Exercise: In your answer, repeat each line of the data exactly.

Data for review:
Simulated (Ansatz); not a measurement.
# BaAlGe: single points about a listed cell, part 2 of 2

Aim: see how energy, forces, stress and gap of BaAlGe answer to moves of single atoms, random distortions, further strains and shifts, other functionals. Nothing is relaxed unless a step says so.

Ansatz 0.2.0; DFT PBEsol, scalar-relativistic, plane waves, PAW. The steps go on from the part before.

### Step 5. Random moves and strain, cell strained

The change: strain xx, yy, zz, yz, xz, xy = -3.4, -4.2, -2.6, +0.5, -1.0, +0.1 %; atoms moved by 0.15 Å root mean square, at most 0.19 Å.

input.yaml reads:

Exercise solution:
Simulated (Ansatz); not a measurement.
# BaAlGe: single points about a listed cell, part 2 of 2

Aim: see how energy, forces, stress and gap of BaAlGe answer to moves of single atoms, random distortions, further strains and shifts, other functionals. Nothing is relaxed unless a step says so.

Ansatz 0.2.0; DFT PBEsol, scalar-relativistic, plane waves, PAW. The steps go on from the part before.

### Step 5. Random moves and strain, cell strained

The change: strain xx, yy, zz, yz, xz, xy = -3.4, -4.2, -2.6, +0.5, -1.0, +0.1 %; atoms moved by 0.15 Å root mean square, at most 0.19 Å.

input.yaml reads:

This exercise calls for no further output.